● Record extracts:
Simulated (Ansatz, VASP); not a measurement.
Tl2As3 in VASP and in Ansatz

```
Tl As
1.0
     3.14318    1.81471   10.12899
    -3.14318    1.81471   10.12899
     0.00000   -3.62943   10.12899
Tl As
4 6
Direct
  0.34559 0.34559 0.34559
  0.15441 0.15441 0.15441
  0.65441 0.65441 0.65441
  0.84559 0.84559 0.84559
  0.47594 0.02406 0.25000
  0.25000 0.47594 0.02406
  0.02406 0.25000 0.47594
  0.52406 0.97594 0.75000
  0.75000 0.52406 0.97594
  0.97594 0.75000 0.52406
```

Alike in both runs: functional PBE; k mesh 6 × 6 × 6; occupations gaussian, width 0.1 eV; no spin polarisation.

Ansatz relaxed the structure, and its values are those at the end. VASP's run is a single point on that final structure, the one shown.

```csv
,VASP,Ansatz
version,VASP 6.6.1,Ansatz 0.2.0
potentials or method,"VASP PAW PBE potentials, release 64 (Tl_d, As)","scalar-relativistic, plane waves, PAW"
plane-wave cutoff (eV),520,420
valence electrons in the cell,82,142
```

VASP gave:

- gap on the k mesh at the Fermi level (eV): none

● Work task:
Copy the listing in full. Match it word for word.

● Task result:
Simulated (Ansatz, VASP); not a measurement.
Tl2As3 in VASP and in Ansatz

```
Tl As
1.0
     3.14318    1.81471   10.12899
    -3.14318    1.81471   10.12899
     0.00000   -3.62943   10.12899
Tl As
4 6
Direct
  0.34559 0.34559 0.34559
  0.15441 0.15441 0.15441
  0.65441 0.65441 0.65441
  0.84559 0.84559 0.84559
  0.47594 0.02406 0.25000
  0.25000 0.47594 0.02406
  0.02406 0.25000 0.47594
  0.52406 0.97594 0.75000
  0.75000 0.52406 0.97594
  0.97594 0.75000 0.52406
```

Alike in both runs: functional PBE; k mesh 6 × 6 × 6; occupations gaussian, width 0.1 eV; no spin polarisation.

Ansatz relaxed the structure, and its values are those at the end. VASP's run is a single point on that final structure, the one shown.

```csv
,VASP,Ansatz
version,VASP 6.6.1,Ansatz 0.2.0
potentials or method,"VASP PAW PBE potentials, release 64 (Tl_d, As)","scalar-relativistic, plane waves, PAW"
plane-wave cutoff (eV),520,420
valence electrons in the cell,82,142
```

VASP gave:

- gap on the k mesh at the Fermi level (eV): none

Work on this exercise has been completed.